**REQUIREMENT:**
The lines from the start of the records through the one containing "(at.%) at 1275 K." are to be transcribed exactly, and nothing else.

**DATA FOR ANALYSIS:**
▼
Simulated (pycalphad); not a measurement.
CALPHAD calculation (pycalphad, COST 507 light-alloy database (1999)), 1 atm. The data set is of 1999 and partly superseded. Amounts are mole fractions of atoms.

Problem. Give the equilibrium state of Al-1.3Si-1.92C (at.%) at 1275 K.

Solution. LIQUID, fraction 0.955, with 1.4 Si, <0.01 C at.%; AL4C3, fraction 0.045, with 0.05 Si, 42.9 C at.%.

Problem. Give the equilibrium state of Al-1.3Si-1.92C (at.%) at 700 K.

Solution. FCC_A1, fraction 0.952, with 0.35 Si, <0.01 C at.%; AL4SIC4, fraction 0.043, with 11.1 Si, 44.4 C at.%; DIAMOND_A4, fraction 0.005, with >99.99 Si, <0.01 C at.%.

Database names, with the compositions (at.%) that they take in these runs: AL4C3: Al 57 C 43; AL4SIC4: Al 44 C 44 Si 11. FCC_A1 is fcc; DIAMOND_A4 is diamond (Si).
▲

**ANSWER SECTION:**
Simulated (pycalphad); not a measurement.
CALPHAD calculation (pycalphad, COST 507 light-alloy database (1999)), 1 atm. The data set is of 1999 and partly superseded. Amounts are mole fractions of atoms.

Problem. Give the equilibrium state of Al-1.3Si-1.92C (at.%) at 1275 K.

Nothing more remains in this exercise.